------ Excerpted records ------

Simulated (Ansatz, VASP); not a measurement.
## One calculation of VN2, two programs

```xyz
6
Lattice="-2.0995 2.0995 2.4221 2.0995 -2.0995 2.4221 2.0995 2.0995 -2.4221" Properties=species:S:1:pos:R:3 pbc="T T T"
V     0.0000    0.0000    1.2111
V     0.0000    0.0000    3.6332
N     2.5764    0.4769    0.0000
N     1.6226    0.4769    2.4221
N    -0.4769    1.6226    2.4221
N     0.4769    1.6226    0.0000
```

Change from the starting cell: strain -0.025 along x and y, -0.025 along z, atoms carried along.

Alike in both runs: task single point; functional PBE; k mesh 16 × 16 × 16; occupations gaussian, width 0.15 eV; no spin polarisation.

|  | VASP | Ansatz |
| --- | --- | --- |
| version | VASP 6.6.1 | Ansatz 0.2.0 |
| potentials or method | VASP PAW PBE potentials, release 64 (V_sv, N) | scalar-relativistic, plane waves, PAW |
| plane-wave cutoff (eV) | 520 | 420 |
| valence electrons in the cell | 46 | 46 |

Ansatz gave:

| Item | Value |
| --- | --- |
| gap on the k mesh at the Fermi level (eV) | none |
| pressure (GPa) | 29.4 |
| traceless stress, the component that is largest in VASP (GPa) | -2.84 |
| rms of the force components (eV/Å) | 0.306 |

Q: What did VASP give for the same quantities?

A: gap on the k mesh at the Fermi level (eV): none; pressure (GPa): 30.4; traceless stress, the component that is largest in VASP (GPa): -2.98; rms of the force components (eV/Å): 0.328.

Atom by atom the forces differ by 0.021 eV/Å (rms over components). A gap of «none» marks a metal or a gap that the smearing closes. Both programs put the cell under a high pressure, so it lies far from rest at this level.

------

Assignment
Give back the records word for word. Start at the first line, end at the line containing "Item | Value |", and include both.

Answer box
Simulated (Ansatz, VASP); not a measurement.
## One calculation of VN2, two programs

```xyz
6
Lattice="-2.0995 2.0995 2.4221 2.0995 -2.0995 2.4221 2.0995 2.0995 -2.4221" Properties=species:S:1:pos:R:3 pbc="T T T"
V     0.0000    0.0000    1.2111
V     0.0000    0.0000    3.6332
N     2.5764    0.4769    0.0000
N     1.6226    0.4769    2.4221
N    -0.4769    1.6226    2.4221
N     0.4769    1.6226    0.0000
```

Change from the starting cell: strain -0.025 along x and y, -0.025 along z, atoms carried along.

Alike in both runs: task single point; functional PBE; k mesh 16 × 16 × 16; occupations gaussian, width 0.15 eV; no spin polarisation.

|  | VASP | Ansatz |
| --- | --- | --- |
| version | VASP 6.6.1 | Ansatz 0.2.0 |
| potentials or method | VASP PAW PBE potentials, release 64 (V_sv, N) | scalar-relativistic, plane waves, PAW |
| plane-wave cutoff (eV) | 520 | 420 |
| valence electrons in the cell | 46 | 46 |

Ansatz gave:

| Item | Value |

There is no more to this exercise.